**GIVEN DATA**
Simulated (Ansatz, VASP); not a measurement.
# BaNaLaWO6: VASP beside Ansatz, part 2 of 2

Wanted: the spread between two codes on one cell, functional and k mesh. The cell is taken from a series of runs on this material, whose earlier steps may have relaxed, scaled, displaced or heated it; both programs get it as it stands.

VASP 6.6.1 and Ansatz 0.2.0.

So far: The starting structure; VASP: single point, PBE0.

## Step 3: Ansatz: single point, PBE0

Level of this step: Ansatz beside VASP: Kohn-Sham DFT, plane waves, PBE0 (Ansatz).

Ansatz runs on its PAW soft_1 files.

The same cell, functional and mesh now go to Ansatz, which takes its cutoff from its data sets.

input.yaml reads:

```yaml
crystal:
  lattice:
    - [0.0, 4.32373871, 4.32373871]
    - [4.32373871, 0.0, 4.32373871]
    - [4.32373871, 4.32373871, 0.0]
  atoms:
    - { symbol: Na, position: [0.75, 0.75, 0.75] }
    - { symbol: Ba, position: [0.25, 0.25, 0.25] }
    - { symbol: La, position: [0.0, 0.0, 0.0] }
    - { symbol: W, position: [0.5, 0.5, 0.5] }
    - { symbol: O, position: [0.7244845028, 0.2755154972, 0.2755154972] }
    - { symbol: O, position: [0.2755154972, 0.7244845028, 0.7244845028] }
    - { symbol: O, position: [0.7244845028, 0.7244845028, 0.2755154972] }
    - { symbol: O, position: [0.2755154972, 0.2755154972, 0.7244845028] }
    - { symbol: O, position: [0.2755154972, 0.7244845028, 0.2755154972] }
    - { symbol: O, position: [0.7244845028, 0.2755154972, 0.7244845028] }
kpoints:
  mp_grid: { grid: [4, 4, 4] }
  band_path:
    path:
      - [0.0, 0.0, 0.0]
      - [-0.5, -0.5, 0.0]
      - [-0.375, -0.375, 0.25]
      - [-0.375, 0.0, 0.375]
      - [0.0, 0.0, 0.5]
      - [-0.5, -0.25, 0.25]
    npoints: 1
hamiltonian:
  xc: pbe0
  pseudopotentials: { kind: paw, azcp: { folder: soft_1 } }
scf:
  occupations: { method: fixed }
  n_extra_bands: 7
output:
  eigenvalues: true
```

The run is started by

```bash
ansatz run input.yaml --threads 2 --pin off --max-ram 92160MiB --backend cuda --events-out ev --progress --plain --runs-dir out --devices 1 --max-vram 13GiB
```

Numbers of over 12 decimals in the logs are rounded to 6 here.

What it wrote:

**WORK ITEM**
Give back, exactly as written, the stretch from the line with "Wanted: the spread" through the line with "VASP 6.6.1 and Ansatz 0.2.0.", and no other lines from the records above.

**WRITTEN SOLUTION**
Wanted: the spread between two codes on one cell, functional and k mesh. The cell is taken from a series of runs on this material, whose earlier steps may have relaxed, scaled, displaced or heated it; both programs get it as it stands.

VASP 6.6.1 and Ansatz 0.2.0.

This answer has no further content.